### Work instruction
Using the listing below, copy exactly the lines from the one containing "Cr⁴⁺ (3d²) in" to the one containing "and the magnetism.", both lines included, and no others.

### Data for review
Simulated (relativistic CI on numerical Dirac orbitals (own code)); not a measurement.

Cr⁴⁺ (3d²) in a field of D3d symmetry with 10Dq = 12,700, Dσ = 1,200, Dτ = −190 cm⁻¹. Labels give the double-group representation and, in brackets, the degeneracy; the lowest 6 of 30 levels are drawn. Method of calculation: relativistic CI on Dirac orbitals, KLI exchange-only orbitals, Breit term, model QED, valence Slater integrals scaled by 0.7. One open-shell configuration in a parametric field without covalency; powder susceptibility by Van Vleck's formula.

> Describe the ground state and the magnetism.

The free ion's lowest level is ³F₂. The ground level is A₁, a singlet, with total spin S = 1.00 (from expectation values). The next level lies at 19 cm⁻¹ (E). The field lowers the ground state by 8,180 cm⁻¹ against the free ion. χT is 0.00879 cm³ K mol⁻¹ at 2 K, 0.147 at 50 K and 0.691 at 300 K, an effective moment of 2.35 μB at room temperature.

### Exercise response
Cr⁴⁺ (3d²) in a field of D3d symmetry with 10Dq = 12,700, Dσ = 1,200, Dτ = −190 cm⁻¹. Labels give the double-group representation and, in brackets, the degeneracy; the lowest 6 of 30 levels are drawn. Method of calculation: relativistic CI on Dirac orbitals, KLI exchange-only orbitals, Breit term, model QED, valence Slater integrals scaled by 0.7. One open-shell configuration in a parametric field without covalency; powder susceptibility by Van Vleck's formula.

> Describe the ground state and the magnetism.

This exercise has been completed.